Up to and including the line with "The last row's", return every line from the start of the entries below exactly.

[[ Provided data, beginning ]]

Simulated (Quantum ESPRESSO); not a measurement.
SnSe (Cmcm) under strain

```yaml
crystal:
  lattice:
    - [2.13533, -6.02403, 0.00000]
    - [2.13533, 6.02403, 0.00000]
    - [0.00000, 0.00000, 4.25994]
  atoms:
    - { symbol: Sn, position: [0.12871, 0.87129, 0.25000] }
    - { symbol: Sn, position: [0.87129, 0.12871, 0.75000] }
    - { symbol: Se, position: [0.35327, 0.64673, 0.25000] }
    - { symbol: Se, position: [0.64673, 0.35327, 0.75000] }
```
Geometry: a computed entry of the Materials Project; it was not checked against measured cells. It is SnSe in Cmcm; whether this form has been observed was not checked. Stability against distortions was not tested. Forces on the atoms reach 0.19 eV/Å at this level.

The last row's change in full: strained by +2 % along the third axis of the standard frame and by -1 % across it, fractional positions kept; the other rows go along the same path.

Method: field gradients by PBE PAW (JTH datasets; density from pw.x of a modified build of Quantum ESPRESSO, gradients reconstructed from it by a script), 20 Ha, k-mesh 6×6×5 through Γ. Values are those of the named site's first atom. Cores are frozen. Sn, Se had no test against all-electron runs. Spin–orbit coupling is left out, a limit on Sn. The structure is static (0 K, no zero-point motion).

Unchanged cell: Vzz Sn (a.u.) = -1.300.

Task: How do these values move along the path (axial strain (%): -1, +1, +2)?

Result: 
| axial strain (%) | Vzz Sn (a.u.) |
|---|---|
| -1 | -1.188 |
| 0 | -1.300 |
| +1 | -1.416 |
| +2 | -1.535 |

[[ Provided data, end ]]

Expected answer:
Simulated (Quantum ESPRESSO); not a measurement.
SnSe (Cmcm) under strain

```yaml
crystal:
  lattice:
    - [2.13533, -6.02403, 0.00000]
    - [2.13533, 6.02403, 0.00000]
    - [0.00000, 0.00000, 4.25994]
  atoms:
    - { symbol: Sn, position: [0.12871, 0.87129, 0.25000] }
    - { symbol: Sn, position: [0.87129, 0.12871, 0.75000] }
    - { symbol: Se, position: [0.35327, 0.64673, 0.25000] }
    - { symbol: Se, position: [0.64673, 0.35327, 0.75000] }
```
Geometry: a computed entry of the Materials Project; it was not checked against measured cells. It is SnSe in Cmcm; whether this form has been observed was not checked. Stability against distortions was not tested. Forces on the atoms reach 0.19 eV/Å at this level.

The last row's change in full: strained by +2 % along the third axis of the standard frame and by -1 % across it, fractional positions kept; the other rows go along the same path.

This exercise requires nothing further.